• _Provided data_
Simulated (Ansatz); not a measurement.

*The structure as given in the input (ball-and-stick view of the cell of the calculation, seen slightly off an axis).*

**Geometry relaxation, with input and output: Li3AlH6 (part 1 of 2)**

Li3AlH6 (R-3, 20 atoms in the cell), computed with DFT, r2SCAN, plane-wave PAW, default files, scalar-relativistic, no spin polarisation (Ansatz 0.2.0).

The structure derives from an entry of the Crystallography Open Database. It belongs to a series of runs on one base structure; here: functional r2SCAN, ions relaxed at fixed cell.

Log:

• _Exercise_
Return exactly the lines that run from the top of the listing above to the line containing "The structure derives", please, keeping both end lines and leaving out everything else.

• _Answer area_
Simulated (Ansatz); not a measurement.

*The structure as given in the input (ball-and-stick view of the cell of the calculation, seen slightly off an axis).*

**Geometry relaxation, with input and output: Li3AlH6 (part 1 of 2)**

Li3AlH6 (R-3, 20 atoms in the cell), computed with DFT, r2SCAN, plane-wave PAW, default files, scalar-relativistic, no spin polarisation (Ansatz 0.2.0).

The structure derives from an entry of the Crystallography Open Database. It belongs to a series of runs on one base structure; here: functional r2SCAN, ions relaxed at fixed cell.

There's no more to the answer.